Entries shown >>
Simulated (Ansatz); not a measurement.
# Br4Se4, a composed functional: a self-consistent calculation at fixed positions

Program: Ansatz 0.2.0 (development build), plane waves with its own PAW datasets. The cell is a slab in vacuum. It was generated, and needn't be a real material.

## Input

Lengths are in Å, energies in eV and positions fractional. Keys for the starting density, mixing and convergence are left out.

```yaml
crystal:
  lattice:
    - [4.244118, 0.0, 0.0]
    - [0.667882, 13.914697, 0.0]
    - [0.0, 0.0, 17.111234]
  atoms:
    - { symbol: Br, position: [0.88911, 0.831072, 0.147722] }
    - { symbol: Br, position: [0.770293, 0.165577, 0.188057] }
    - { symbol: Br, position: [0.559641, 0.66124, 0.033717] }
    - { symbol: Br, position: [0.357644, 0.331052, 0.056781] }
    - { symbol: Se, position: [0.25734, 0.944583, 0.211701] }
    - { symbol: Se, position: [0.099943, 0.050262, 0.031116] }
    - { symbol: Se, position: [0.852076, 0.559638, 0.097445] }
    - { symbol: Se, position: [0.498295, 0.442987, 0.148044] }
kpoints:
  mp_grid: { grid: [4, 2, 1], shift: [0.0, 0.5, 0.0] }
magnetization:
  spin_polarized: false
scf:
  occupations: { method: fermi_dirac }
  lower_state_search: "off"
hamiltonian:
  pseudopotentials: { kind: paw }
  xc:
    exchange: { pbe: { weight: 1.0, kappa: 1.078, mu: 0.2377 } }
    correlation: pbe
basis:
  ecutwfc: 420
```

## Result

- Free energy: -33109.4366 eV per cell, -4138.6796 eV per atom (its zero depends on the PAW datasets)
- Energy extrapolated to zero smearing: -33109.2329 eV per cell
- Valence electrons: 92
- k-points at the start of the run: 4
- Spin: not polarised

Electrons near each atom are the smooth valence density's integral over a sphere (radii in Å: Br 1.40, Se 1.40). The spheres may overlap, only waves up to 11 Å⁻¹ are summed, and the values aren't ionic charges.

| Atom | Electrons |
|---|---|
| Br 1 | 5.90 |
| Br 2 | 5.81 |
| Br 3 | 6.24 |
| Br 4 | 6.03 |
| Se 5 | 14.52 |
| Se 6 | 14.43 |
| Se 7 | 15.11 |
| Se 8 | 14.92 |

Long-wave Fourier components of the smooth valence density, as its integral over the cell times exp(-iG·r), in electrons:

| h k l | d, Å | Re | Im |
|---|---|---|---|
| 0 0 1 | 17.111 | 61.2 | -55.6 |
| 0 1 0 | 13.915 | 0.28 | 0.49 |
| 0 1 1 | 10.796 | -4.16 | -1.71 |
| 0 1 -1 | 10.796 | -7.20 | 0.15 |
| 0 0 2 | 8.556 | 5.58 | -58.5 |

Work item >> In the answer, give the lines from the first line of the data through the line with "# Br4Se4, a", exactly as they appear and with no additions.

Task output >>
Simulated (Ansatz); not a measurement.
# Br4Se4, a composed functional: a self-consistent calculation at fixed positions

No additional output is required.